Task item -> Nothing but the lines from the top of the following entries through the line with "The cell is" should be printed, exactly as they are.

Data provided ->
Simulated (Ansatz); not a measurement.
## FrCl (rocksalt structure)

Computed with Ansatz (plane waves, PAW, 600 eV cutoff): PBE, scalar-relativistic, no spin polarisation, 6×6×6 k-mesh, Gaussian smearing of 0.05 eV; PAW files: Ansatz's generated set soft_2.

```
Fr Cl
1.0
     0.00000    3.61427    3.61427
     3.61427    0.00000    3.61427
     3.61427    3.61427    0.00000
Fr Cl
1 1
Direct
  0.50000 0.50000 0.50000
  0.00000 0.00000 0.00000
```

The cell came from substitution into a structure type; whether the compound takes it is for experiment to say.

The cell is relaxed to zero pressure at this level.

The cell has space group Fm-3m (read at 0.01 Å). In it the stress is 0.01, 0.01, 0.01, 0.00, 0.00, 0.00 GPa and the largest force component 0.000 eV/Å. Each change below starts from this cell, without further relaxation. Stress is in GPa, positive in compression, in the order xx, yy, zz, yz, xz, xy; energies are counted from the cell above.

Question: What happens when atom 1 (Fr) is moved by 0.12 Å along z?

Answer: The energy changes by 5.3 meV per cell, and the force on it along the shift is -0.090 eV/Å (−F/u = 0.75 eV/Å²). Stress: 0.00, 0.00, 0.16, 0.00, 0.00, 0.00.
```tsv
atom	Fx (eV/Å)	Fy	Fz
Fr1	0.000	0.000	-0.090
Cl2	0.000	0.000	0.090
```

Response area ->
Simulated (Ansatz); not a measurement.
## FrCl (rocksalt structure)

Computed with Ansatz (plane waves, PAW, 600 eV cutoff): PBE, scalar-relativistic, no spin polarisation, 6×6×6 k-mesh, Gaussian smearing of 0.05 eV; PAW files: Ansatz's generated set soft_2.

```
Fr Cl
1.0
     0.00000    3.61427    3.61427
     3.61427    0.00000    3.61427
     3.61427    3.61427    0.00000
Fr Cl
1 1
Direct
  0.50000 0.50000 0.50000
  0.00000 0.00000 0.00000
```

The cell came from substitution into a structure type; whether the compound takes it is for experiment to say.

The cell is relaxed to zero pressure at this level.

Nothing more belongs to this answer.